Segment Start: Dataset

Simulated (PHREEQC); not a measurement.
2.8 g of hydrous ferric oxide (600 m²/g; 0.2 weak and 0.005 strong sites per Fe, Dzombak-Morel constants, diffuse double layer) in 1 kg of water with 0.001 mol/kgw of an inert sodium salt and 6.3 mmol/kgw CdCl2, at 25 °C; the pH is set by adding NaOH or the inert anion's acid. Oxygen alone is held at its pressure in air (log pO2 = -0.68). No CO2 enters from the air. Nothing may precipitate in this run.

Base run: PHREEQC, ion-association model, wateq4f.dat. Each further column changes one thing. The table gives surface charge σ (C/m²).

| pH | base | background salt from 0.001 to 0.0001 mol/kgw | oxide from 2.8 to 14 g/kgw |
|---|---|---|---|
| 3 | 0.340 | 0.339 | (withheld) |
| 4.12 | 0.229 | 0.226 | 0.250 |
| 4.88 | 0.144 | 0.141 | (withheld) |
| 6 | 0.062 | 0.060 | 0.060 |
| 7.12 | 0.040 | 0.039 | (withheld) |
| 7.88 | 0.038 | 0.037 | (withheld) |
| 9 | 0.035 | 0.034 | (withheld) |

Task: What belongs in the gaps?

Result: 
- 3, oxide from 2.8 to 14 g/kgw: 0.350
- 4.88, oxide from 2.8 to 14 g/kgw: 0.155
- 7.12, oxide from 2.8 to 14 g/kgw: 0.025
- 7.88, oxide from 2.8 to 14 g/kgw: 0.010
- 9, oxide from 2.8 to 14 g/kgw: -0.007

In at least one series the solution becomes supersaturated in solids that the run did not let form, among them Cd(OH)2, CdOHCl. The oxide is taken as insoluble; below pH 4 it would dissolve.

Segment End: Dataset

**Requirement:** Output each line of the records above exactly, beginning at the first, and stop once the line containing "- 9, oxide from 2.8 to 14 g/kgw: -0.007" has been output.

**Response:**
Simulated (PHREEQC); not a measurement.
2.8 g of hydrous ferric oxide (600 m²/g; 0.2 weak and 0.005 strong sites per Fe, Dzombak-Morel constants, diffuse double layer) in 1 kg of water with 0.001 mol/kgw of an inert sodium salt and 6.3 mmol/kgw CdCl2, at 25 °C; the pH is set by adding NaOH or the inert anion's acid. Oxygen alone is held at its pressure in air (log pO2 = -0.68). No CO2 enters from the air. Nothing may precipitate in this run.

Base run: PHREEQC, ion-association model, wateq4f.dat. Each further column changes one thing. The table gives surface charge σ (C/m²).

| pH | base | background salt from 0.001 to 0.0001 mol/kgw | oxide from 2.8 to 14 g/kgw |
|---|---|---|---|
| 3 | 0.340 | 0.339 | (withheld) |
| 4.12 | 0.229 | 0.226 | 0.250 |
| 4.88 | 0.144 | 0.141 | (withheld) |
| 6 | 0.062 | 0.060 | 0.060 |
| 7.12 | 0.040 | 0.039 | (withheld) |
| 7.88 | 0.038 | 0.037 | (withheld) |
| 9 | 0.035 | 0.034 | (withheld) |

Task: What belongs in the gaps?

Result: 
- 3, oxide from 2.8 to 14 g/kgw: 0.350
- 4.88, oxide from 2.8 to 14 g/kgw: 0.155
- 7.12, oxide from 2.8 to 14 g/kgw: 0.025
- 7.88, oxide from 2.8 to 14 g/kgw: 0.010
- 9, oxide from 2.8 to 14 g/kgw: -0.007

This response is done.